(SOURCE DATA)
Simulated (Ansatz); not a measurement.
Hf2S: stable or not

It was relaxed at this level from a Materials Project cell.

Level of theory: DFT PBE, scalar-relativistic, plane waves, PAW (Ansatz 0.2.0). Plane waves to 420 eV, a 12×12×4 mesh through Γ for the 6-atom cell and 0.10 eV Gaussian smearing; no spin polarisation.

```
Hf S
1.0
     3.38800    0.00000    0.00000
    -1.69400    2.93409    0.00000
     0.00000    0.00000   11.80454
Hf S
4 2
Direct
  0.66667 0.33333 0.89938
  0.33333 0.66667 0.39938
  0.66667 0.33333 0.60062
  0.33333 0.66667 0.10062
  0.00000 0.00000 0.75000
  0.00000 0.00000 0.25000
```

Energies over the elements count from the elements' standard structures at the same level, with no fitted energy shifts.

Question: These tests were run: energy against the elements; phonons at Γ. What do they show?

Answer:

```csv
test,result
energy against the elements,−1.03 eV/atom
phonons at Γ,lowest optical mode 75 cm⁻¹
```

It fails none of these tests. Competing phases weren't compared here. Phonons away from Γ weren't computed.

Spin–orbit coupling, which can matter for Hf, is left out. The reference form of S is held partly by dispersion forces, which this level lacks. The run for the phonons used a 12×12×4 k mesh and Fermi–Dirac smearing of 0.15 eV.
(End SOURCE DATA)

Please set down all of the data above again, matching it exactly.

• TASK ANSWER:
Simulated (Ansatz); not a measurement.
Hf2S: stable or not

It was relaxed at this level from a Materials Project cell.

Level of theory: DFT PBE, scalar-relativistic, plane waves, PAW (Ansatz 0.2.0). Plane waves to 420 eV, a 12×12×4 mesh through Γ for the 6-atom cell and 0.10 eV Gaussian smearing; no spin polarisation.

```
Hf S
1.0
     3.38800    0.00000    0.00000
    -1.69400    2.93409    0.00000
     0.00000    0.00000   11.80454
Hf S
4 2
Direct
  0.66667 0.33333 0.89938
  0.33333 0.66667 0.39938
  0.66667 0.33333 0.60062
  0.33333 0.66667 0.10062
  0.00000 0.00000 0.75000
  0.00000 0.00000 0.25000
```

Energies over the elements count from the elements' standard structures at the same level, with no fitted energy shifts.

Question: These tests were run: energy against the elements; phonons at Γ. What do they show?

Answer:

```csv
test,result
energy against the elements,−1.03 eV/atom
phonons at Γ,lowest optical mode 75 cm⁻¹
```

It fails none of these tests. Competing phases weren't compared here. Phonons away from Γ weren't computed.

Spin–orbit coupling, which can matter for Hf, is left out. The reference form of S is held partly by dispersion forces, which this level lacks. The run for the phonons used a 12×12×4 k mesh and Fermi–Dirac smearing of 0.15 eV.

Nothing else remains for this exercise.